# [Information supplied]
........

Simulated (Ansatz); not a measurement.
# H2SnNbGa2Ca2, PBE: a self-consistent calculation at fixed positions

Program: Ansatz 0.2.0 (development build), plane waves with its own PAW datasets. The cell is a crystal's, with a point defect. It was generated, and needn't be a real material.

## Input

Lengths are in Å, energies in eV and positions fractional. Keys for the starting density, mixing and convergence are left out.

........

# [Work request]
Could you reproduce exactly the lines of the entries above, from the one with "# H2SnNbGa2Ca2, PBE: a" through the one with "Program: Ansatz 0.2.0", and nothing else?

# [Written reply]
# H2SnNbGa2Ca2, PBE: a self-consistent calculation at fixed positions

Program: Ansatz 0.2.0 (development build), plane waves with its own PAW datasets. The cell is a crystal's, with a point defect. It was generated, and needn't be a real material.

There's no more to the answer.